The data is to be reproduced in full and without error.

______________________________
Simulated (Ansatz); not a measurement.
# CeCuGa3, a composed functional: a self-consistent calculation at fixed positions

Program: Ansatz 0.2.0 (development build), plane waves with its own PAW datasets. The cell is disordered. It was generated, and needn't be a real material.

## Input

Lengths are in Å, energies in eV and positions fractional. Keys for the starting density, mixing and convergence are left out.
______________________________

▶ [ANSWER AREA]:
Simulated (Ansatz); not a measurement.
# CeCuGa3, a composed functional: a self-consistent calculation at fixed positions

Program: Ansatz 0.2.0 (development build), plane waves with its own PAW datasets. The cell is disordered. It was generated, and needn't be a real material.

## Input

Lengths are in Å, energies in eV and positions fractional. Keys for the starting density, mixing and convergence are left out.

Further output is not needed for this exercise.